____________
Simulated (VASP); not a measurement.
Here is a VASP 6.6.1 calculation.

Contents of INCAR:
____________

■ Required action ■
An exact repetition of all the records above is required.

■ Your solution ■
Simulated (VASP); not a measurement.
Here is a VASP 6.6.1 calculation.

Contents of INCAR:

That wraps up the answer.